* [REQUIRED ACTION] Using the records below, transcribe word for word the stretch from the line that contains "## X-ray reflectivity of Cr / Si" through the line that contains "(θ (°), log₁₀", both end lines included, and nothing else.

:: DATA FOR REVIEW ::
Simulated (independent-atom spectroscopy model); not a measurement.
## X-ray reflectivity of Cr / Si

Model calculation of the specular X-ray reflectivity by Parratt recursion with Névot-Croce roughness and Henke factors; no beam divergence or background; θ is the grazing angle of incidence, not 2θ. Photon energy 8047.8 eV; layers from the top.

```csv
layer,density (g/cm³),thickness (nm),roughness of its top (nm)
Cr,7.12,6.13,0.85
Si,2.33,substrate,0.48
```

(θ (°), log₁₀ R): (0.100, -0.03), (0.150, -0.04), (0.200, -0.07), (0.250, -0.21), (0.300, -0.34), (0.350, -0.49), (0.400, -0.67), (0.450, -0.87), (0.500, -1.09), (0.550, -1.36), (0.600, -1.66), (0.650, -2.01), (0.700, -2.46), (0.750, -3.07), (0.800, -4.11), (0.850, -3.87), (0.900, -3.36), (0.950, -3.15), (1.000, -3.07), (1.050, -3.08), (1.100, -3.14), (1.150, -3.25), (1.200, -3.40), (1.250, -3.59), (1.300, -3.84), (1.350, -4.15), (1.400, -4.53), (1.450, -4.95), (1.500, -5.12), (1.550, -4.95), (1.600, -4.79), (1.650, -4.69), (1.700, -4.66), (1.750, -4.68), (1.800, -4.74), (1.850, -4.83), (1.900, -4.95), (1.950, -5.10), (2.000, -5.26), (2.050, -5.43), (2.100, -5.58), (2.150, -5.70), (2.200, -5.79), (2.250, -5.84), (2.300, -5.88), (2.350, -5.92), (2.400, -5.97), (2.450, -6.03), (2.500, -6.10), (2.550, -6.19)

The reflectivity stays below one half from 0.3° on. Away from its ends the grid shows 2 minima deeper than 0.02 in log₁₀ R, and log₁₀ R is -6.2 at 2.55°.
:::

* [SOLUTION]
## X-ray reflectivity of Cr / Si

Model calculation of the specular X-ray reflectivity by Parratt recursion with Névot-Croce roughness and Henke factors; no beam divergence or background; θ is the grazing angle of incidence, not 2θ. Photon energy 8047.8 eV; layers from the top.

```csv
layer,density (g/cm³),thickness (nm),roughness of its top (nm)
Cr,7.12,6.13,0.85
Si,2.33,substrate,0.48
```

(θ (°), log₁₀ R): (0.100, -0.03), (0.150, -0.04), (0.200, -0.07), (0.250, -0.21), (0.300, -0.34), (0.350, -0.49), (0.400, -0.67), (0.450, -0.87), (0.500, -1.09), (0.550, -1.36), (0.600, -1.66), (0.650, -2.01), (0.700, -2.46), (0.750, -3.07), (0.800, -4.11), (0.850, -3.87), (0.900, -3.36), (0.950, -3.15), (1.000, -3.07), (1.050, -3.08), (1.100, -3.14), (1.150, -3.25), (1.200, -3.40), (1.250, -3.59), (1.300, -3.84), (1.350, -4.15), (1.400, -4.53), (1.450, -4.95), (1.500, -5.12), (1.550, -4.95), (1.600, -4.79), (1.650, -4.69), (1.700, -4.66), (1.750, -4.68), (1.800, -4.74), (1.850, -4.83), (1.900, -4.95), (1.950, -5.10), (2.000, -5.26), (2.050, -5.43), (2.100, -5.58), (2.150, -5.70), (2.200, -5.79), (2.250, -5.84), (2.300, -5.88), (2.350, -5.92), (2.400, -5.97), (2.450, -6.03), (2.500, -6.10), (2.550, -6.19)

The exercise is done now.